**Work order**
Would you output all the entries below without altering a word?

** Opening Records provided block **
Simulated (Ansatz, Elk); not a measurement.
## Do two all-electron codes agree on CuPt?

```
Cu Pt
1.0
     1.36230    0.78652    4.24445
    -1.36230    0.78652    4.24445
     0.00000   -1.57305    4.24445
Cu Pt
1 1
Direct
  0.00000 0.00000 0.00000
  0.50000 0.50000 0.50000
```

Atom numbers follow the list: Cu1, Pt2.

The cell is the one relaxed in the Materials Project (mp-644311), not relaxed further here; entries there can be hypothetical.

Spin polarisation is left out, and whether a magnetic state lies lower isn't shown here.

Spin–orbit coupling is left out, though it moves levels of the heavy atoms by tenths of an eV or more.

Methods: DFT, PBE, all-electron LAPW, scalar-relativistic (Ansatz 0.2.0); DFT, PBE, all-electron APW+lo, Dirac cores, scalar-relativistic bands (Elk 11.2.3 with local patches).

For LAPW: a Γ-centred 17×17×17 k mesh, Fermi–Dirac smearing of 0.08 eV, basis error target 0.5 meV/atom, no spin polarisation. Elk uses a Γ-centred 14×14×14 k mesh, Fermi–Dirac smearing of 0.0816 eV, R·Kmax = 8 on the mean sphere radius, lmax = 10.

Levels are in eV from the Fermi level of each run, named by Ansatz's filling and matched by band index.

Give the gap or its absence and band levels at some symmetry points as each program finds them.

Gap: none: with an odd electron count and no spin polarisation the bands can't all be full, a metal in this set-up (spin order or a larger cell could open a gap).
** Closing Records provided block **

**Task solution**
Simulated (Ansatz, Elk); not a measurement.
## Do two all-electron codes agree on CuPt?

```
Cu Pt
1.0
     1.36230    0.78652    4.24445
    -1.36230    0.78652    4.24445
     0.00000   -1.57305    4.24445
Cu Pt
1 1
Direct
  0.00000 0.00000 0.00000
  0.50000 0.50000 0.50000
```

Atom numbers follow the list: Cu1, Pt2.

The cell is the one relaxed in the Materials Project (mp-644311), not relaxed further here; entries there can be hypothetical.

Spin polarisation is left out, and whether a magnetic state lies lower isn't shown here.

Spin–orbit coupling is left out, though it moves levels of the heavy atoms by tenths of an eV or more.

Methods: DFT, PBE, all-electron LAPW, scalar-relativistic (Ansatz 0.2.0); DFT, PBE, all-electron APW+lo, Dirac cores, scalar-relativistic bands (Elk 11.2.3 with local patches).

For LAPW: a Γ-centred 17×17×17 k mesh, Fermi–Dirac smearing of 0.08 eV, basis error target 0.5 meV/atom, no spin polarisation. Elk uses a Γ-centred 14×14×14 k mesh, Fermi–Dirac smearing of 0.0816 eV, R·Kmax = 8 on the mean sphere radius, lmax = 10.

Levels are in eV from the Fermi level of each run, named by Ansatz's filling and matched by band index.

Give the gap or its absence and band levels at some symmetry points as each program finds them.

Gap: none: with an odd electron count and no spin polarisation the bands can't all be full, a metal in this set-up (spin order or a larger cell could open a gap).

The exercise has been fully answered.